= Record excerpts =
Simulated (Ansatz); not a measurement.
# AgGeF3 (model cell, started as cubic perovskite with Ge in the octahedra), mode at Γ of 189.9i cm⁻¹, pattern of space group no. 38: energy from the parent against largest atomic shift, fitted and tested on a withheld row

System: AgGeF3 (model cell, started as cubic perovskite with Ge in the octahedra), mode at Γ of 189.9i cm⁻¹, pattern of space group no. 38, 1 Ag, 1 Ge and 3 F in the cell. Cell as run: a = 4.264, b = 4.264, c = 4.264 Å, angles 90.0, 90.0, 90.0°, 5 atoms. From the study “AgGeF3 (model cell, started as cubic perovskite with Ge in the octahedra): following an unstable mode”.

= Work item =
Leaving each word as it is, reproduce all the material.

= Written response =
Simulated (Ansatz); not a measurement.
# AgGeF3 (model cell, started as cubic perovskite with Ge in the octahedra), mode at Γ of 189.9i cm⁻¹, pattern of space group no. 38: energy from the parent against largest atomic shift, fitted and tested on a withheld row

System: AgGeF3 (model cell, started as cubic perovskite with Ge in the octahedra), mode at Γ of 189.9i cm⁻¹, pattern of space group no. 38, 1 Ag, 1 Ge and 3 F in the cell. Cell as run: a = 4.264, b = 4.264, c = 4.264 Å, angles 90.0, 90.0, 90.0°, 5 atoms. From the study “AgGeF3 (model cell, started as cubic perovskite with Ge in the octahedra): following an unstable mode”.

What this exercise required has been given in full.